[ENTRIES SHOWN Boundary: Start]

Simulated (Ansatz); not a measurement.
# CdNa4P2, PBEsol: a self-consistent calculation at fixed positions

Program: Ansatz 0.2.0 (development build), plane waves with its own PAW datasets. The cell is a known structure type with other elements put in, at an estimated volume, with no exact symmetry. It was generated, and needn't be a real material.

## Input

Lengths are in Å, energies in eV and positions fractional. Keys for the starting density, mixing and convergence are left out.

[ENTRIES SHOWN Boundary: End]

BRIEF:
Word for word, restate the lines above.

TASK RESPONSE:
Simulated (Ansatz); not a measurement.
# CdNa4P2, PBEsol: a self-consistent calculation at fixed positions

Program: Ansatz 0.2.0 (development build), plane waves with its own PAW datasets. The cell is a known structure type with other elements put in, at an estimated volume, with no exact symmetry. It was generated, and needn't be a real material.

## Input

Lengths are in Å, energies in eV and positions fractional. Keys for the starting density, mixing and convergence are left out.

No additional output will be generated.